* Recorded information *
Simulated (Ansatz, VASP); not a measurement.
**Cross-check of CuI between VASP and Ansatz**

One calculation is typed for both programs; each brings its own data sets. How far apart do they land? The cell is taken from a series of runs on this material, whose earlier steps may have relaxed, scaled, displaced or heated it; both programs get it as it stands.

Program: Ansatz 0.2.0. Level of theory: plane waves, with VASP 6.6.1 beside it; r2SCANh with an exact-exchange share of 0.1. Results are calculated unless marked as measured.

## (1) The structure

* Work request *
Go through the listing and print each line exactly as it appears.

* Solution *
Simulated (Ansatz, VASP); not a measurement.
**Cross-check of CuI between VASP and Ansatz**

One calculation is typed for both programs; each brings its own data sets. How far apart do they land? The cell is taken from a series of runs on this material, whose earlier steps may have relaxed, scaled, displaced or heated it; both programs get it as it stands.

Program: Ansatz 0.2.0. Level of theory: plane waves, with VASP 6.6.1 beside it; r2SCANh with an exact-exchange share of 0.1. Results are calculated unless marked as measured.

## (1) The structure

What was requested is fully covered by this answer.